= Beginning of Section =

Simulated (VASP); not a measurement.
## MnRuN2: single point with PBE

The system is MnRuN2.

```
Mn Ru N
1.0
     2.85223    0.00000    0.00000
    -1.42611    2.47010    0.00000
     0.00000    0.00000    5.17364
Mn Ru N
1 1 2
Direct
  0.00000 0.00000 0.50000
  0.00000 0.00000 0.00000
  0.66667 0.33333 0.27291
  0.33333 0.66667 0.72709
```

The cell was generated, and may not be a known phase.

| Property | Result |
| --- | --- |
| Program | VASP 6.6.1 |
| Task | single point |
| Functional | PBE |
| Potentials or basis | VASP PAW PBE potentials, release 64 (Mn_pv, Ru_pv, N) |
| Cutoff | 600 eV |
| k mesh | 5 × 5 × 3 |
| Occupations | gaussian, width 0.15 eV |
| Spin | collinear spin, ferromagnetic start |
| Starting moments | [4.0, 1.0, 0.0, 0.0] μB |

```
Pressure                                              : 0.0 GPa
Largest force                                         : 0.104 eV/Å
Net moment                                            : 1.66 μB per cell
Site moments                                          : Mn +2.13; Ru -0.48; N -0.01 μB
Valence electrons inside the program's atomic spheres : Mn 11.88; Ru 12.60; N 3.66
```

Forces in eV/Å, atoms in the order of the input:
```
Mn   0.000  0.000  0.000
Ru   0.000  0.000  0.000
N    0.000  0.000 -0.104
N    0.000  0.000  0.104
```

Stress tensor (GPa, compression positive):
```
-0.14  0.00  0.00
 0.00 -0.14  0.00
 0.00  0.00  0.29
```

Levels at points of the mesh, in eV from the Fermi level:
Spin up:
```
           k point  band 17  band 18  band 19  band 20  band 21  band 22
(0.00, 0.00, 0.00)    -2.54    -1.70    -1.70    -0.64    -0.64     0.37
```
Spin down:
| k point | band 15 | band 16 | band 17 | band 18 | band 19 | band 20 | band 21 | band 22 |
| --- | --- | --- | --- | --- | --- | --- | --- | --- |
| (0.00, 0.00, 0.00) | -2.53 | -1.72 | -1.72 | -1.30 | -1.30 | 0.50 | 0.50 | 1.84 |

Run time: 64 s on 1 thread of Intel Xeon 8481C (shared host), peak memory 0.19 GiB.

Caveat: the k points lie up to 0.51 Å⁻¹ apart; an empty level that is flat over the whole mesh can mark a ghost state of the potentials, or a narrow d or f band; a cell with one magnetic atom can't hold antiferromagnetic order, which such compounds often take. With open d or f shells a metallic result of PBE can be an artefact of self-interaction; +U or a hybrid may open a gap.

= End of Section =

WORK TASK:
When you reach the line that contains "VASP 6.6.1 |", stop; output it and every line before it from the start of the data, exactly as written.

EXERCISE ANSWER:
Simulated (VASP); not a measurement.
## MnRuN2: single point with PBE

The system is MnRuN2.

```
Mn Ru N
1.0
     2.85223    0.00000    0.00000
    -1.42611    2.47010    0.00000
     0.00000    0.00000    5.17364
Mn Ru N
1 1 2
Direct
  0.00000 0.00000 0.50000
  0.00000 0.00000 0.00000
  0.66667 0.33333 0.27291
  0.33333 0.66667 0.72709
```

The cell was generated, and may not be a known phase.

| Property | Result |
| --- | --- |
| Program | VASP 6.6.1 |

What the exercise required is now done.